────────────────────
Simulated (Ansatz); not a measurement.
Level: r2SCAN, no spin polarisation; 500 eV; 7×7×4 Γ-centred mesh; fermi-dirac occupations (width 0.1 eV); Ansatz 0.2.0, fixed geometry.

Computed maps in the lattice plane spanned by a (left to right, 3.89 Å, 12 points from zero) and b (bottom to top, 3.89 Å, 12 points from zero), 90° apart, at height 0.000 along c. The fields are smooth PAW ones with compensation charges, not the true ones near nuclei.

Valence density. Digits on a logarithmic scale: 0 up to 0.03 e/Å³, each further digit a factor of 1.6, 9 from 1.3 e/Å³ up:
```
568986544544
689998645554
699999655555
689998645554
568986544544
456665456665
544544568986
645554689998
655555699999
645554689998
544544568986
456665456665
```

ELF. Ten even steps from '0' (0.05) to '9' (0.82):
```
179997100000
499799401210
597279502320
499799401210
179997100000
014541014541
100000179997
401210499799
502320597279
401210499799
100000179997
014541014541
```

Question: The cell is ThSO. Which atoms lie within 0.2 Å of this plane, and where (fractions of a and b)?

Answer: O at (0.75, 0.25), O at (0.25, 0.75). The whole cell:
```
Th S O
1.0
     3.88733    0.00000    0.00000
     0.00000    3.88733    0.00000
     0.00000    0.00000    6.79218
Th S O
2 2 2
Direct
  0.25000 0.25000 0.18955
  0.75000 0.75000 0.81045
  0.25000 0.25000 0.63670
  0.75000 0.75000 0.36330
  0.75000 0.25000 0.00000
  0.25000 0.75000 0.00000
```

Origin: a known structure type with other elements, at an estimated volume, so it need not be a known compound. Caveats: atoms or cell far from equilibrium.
────────────────────

# [ACTIVITY]
Restate, word for word and with nothing added, the lines from the beginning of the records above through the line that contains "Computed maps in".

# [SOLUTION]
Simulated (Ansatz); not a measurement.
Level: r2SCAN, no spin polarisation; 500 eV; 7×7×4 Γ-centred mesh; fermi-dirac occupations (width 0.1 eV); Ansatz 0.2.0, fixed geometry.

Computed maps in the lattice plane spanned by a (left to right, 3.89 Å, 12 points from zero) and b (bottom to top, 3.89 Å, 12 points from zero), 90° apart, at height 0.000 along c. The fields are smooth PAW ones with compensation charges, not the true ones near nuclei.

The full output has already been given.